*** RECORDS SHOWN

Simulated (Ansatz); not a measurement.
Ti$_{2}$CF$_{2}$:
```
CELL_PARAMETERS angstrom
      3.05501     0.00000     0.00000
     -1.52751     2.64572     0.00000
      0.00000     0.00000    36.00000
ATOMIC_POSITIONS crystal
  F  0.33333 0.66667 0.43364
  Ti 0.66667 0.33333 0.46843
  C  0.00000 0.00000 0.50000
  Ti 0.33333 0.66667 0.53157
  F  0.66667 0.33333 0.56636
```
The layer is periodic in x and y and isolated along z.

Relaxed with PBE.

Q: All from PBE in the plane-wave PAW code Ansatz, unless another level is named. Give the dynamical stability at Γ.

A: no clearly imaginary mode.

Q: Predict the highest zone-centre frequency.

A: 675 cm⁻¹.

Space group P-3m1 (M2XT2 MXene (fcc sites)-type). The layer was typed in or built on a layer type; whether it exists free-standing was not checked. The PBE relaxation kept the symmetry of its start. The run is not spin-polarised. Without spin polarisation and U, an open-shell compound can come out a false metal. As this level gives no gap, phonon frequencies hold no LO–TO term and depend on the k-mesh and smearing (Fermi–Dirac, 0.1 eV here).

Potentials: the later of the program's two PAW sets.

******

In the entries above, find the line with "Q: Predict the highest zone-centre frequency." and the line with "A: 675 cm⁻¹.", then restate word for word both of them and every line between, with nothing more.

Q: Predict the highest zone-centre frequency.

A: 675 cm⁻¹.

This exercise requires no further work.